#### Assignment
Beginning with the opening line, restate the following material exactly, up through the line that contains "- LUMO energy (Kohn–Sham orbital): −2.01 eV".

#### Source information
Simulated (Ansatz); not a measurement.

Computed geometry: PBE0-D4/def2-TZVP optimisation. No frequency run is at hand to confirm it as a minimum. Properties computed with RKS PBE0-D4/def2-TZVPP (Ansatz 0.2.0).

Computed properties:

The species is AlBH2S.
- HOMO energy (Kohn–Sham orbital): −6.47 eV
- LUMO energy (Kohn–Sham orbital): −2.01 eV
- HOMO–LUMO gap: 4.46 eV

#### Answer section
Simulated (Ansatz); not a measurement.

Computed geometry: PBE0-D4/def2-TZVP optimisation. No frequency run is at hand to confirm it as a minimum. Properties computed with RKS PBE0-D4/def2-TZVPP (Ansatz 0.2.0).

Computed properties:

The species is AlBH2S.
- HOMO energy (Kohn–Sham orbital): −6.47 eV
- LUMO energy (Kohn–Sham orbital): −2.01 eV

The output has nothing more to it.